- **Data under study**:
━━━━━━━━━━━━━━━━━━━━

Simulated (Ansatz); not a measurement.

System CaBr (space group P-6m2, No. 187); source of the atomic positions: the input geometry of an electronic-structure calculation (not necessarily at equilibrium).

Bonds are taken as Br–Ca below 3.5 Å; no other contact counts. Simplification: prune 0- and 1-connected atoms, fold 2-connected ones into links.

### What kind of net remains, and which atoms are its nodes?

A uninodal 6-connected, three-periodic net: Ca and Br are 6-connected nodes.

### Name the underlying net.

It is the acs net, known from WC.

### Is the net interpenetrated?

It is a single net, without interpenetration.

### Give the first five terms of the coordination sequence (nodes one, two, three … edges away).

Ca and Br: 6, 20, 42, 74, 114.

━━━━━━━━━━━━━━━━━━━━

- **Brief**: Begin with the first line of the data above and, please, print each line exactly until you have printed the line containing "### Give the"; print nothing else.

- **Reply**:
Simulated (Ansatz); not a measurement.

System CaBr (space group P-6m2, No. 187); source of the atomic positions: the input geometry of an electronic-structure calculation (not necessarily at equilibrium).

Bonds are taken as Br–Ca below 3.5 Å; no other contact counts. Simplification: prune 0- and 1-connected atoms, fold 2-connected ones into links.

### What kind of net remains, and which atoms are its nodes?

A uninodal 6-connected, three-periodic net: Ca and Br are 6-connected nodes.

### Name the underlying net.

It is the acs net, known from WC.

### Is the net interpenetrated?

It is a single net, without interpenetration.

### Give the first five terms of the coordination sequence (nodes one, two, three … edges away).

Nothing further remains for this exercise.